__WORK TASK__. Could you output every record again, exactly as given?

(Beginning of EXTRACTED DATA)

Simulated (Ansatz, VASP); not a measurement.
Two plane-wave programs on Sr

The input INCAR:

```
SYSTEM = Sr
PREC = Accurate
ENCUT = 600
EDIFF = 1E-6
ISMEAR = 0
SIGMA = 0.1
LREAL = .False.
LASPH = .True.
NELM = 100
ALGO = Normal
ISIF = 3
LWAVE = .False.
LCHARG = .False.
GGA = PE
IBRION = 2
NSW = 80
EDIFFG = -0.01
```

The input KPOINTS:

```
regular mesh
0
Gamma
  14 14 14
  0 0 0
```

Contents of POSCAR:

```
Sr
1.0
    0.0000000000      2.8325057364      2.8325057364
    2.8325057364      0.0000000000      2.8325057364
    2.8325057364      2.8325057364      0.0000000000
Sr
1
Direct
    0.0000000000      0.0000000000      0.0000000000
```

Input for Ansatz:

(End of EXTRACTED DATA)

__YOUR SOLUTION__.
Simulated (Ansatz, VASP); not a measurement.
Two plane-wave programs on Sr

The input INCAR:

```
SYSTEM = Sr
PREC = Accurate
ENCUT = 600
EDIFF = 1E-6
ISMEAR = 0
SIGMA = 0.1
LREAL = .False.
LASPH = .True.
NELM = 100
ALGO = Normal
ISIF = 3
LWAVE = .False.
LCHARG = .False.
GGA = PE
IBRION = 2
NSW = 80
EDIFFG = -0.01
```

The input KPOINTS:

```
regular mesh
0
Gamma
  14 14 14
  0 0 0
```

Contents of POSCAR:

```
Sr
1.0
    0.0000000000      2.8325057364      2.8325057364
    2.8325057364      0.0000000000      2.8325057364
    2.8325057364      2.8325057364      0.0000000000
Sr
1
Direct
    0.0000000000      0.0000000000      0.0000000000
```

Input for Ansatz:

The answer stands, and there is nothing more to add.